Entries shown |
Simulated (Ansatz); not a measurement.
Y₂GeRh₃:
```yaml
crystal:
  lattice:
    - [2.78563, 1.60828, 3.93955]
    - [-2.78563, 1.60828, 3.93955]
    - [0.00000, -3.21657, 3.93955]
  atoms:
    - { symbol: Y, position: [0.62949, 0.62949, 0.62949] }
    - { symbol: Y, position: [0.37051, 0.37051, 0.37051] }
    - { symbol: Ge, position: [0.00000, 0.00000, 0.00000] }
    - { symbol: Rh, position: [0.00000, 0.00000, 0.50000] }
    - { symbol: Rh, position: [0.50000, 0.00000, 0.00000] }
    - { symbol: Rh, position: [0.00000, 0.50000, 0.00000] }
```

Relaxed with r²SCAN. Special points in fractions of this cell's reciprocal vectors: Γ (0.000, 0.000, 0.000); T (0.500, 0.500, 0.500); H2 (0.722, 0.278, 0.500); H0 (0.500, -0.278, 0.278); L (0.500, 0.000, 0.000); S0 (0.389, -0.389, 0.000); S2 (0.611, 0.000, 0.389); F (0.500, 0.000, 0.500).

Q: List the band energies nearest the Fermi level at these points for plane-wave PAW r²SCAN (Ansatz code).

Task item |
Set down verbatim only the lines between the start of the data above and the line with "Relaxed with r²SCAN.", both boundaries included.

Exercise result |
Simulated (Ansatz); not a measurement.
Y₂GeRh₃:
```yaml
crystal:
  lattice:
    - [2.78563, 1.60828, 3.93955]
    - [-2.78563, 1.60828, 3.93955]
    - [0.00000, -3.21657, 3.93955]
  atoms:
    - { symbol: Y, position: [0.62949, 0.62949, 0.62949] }
    - { symbol: Y, position: [0.37051, 0.37051, 0.37051] }
    - { symbol: Ge, position: [0.00000, 0.00000, 0.00000] }
    - { symbol: Rh, position: [0.00000, 0.00000, 0.50000] }
    - { symbol: Rh, position: [0.50000, 0.00000, 0.00000] }
    - { symbol: Rh, position: [0.00000, 0.50000, 0.00000] }
```

Relaxed with r²SCAN. Special points in fractions of this cell's reciprocal vectors: Γ (0.000, 0.000, 0.000); T (0.500, 0.500, 0.500); H2 (0.722, 0.278, 0.500); H0 (0.500, -0.278, 0.278); L (0.500, 0.000, 0.000); S0 (0.389, -0.389, 0.000); S2 (0.611, 0.000, 0.389); F (0.500, 0.000, 0.500).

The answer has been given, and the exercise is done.